%%
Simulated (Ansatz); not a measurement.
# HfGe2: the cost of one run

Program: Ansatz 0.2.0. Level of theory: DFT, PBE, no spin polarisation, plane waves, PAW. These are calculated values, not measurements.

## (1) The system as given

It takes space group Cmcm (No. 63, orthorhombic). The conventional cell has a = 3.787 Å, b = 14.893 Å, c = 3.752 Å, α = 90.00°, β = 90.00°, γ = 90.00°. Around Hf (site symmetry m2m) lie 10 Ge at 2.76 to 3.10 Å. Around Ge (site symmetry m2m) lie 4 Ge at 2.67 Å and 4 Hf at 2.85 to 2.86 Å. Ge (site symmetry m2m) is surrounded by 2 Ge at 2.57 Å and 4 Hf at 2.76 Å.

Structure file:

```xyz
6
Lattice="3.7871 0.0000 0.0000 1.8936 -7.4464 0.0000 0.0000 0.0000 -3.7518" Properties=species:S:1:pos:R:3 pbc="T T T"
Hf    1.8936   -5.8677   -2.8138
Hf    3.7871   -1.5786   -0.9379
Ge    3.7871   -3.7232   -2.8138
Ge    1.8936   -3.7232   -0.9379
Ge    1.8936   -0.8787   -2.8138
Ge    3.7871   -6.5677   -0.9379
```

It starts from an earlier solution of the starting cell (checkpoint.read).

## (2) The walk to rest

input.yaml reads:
%%

→ **ASSIGNMENT**: Word for word, give the whole listing again.

→ **ANSWER SECTION**:
Simulated (Ansatz); not a measurement.
# HfGe2: the cost of one run

Program: Ansatz 0.2.0. Level of theory: DFT, PBE, no spin polarisation, plane waves, PAW. These are calculated values, not measurements.

## (1) The system as given

It takes space group Cmcm (No. 63, orthorhombic). The conventional cell has a = 3.787 Å, b = 14.893 Å, c = 3.752 Å, α = 90.00°, β = 90.00°, γ = 90.00°. Around Hf (site symmetry m2m) lie 10 Ge at 2.76 to 3.10 Å. Around Ge (site symmetry m2m) lie 4 Ge at 2.67 Å and 4 Hf at 2.85 to 2.86 Å. Ge (site symmetry m2m) is surrounded by 2 Ge at 2.57 Å and 4 Hf at 2.76 Å.

Structure file:

```xyz
6
Lattice="3.7871 0.0000 0.0000 1.8936 -7.4464 0.0000 0.0000 0.0000 -3.7518" Properties=species:S:1:pos:R:3 pbc="T T T"
Hf    1.8936   -5.8677   -2.8138
Hf    3.7871   -1.5786   -0.9379
Ge    3.7871   -3.7232   -2.8138
Ge    1.8936   -3.7232   -0.9379
Ge    1.8936   -0.8787   -2.8138
Ge    3.7871   -6.5677   -0.9379
```

It starts from an earlier solution of the starting cell (checkpoint.read).

## (2) The walk to rest

input.yaml reads:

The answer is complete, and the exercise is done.